**EXERCISE**
Could you output the entire listing without altering anything?

**RECORD SET**
○ ○ ○ ○ ○

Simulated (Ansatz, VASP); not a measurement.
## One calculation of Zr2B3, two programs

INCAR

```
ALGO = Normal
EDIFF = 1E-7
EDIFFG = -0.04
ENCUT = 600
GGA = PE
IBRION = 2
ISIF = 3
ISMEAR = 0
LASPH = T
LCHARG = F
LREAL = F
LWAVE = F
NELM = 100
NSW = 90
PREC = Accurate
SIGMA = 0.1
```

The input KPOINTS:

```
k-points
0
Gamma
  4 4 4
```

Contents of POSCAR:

○ ○ ○ ○ ○

**RESULT**
Simulated (Ansatz, VASP); not a measurement.
## One calculation of Zr2B3, two programs

INCAR

```
ALGO = Normal
EDIFF = 1E-7
EDIFFG = -0.04
ENCUT = 600
GGA = PE
IBRION = 2
ISIF = 3
ISMEAR = 0
LASPH = T
LCHARG = F
LREAL = F
LWAVE = F
NELM = 100
NSW = 90
PREC = Accurate
SIGMA = 0.1
```

The input KPOINTS:

```
k-points
0
Gamma
  4 4 4
```

Contents of POSCAR:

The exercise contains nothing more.